RAW DATA »
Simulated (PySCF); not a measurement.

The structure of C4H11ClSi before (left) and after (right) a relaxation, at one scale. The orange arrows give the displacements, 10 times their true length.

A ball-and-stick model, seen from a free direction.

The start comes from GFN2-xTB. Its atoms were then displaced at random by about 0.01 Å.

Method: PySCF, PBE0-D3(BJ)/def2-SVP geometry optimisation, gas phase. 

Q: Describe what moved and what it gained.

WORK TASK » Reproduce every record in full, keeping each one exactly as it reads.

WRITTEN RESPONSE »
Simulated (PySCF); not a measurement.

The structure of C4H11ClSi before (left) and after (right) a relaxation, at one scale. The orange arrows give the displacements, 10 times their true length.

A ball-and-stick model, seen from a free direction.

The start comes from GFN2-xTB. Its atoms were then displaced at random by about 0.01 Å.

Method: PySCF, PBE0-D3(BJ)/def2-SVP geometry optimisation, gas phase. 

Q: Describe what moved and what it gained.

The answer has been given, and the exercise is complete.